» **Dataset excerpts**
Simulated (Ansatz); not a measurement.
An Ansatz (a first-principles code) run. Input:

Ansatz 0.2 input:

» **Brief**
Faithfully reproduce all of the material.

» **Your response**
Simulated (Ansatz); not a measurement.
An Ansatz (a first-principles code) run. Input:

Ansatz 0.2 input:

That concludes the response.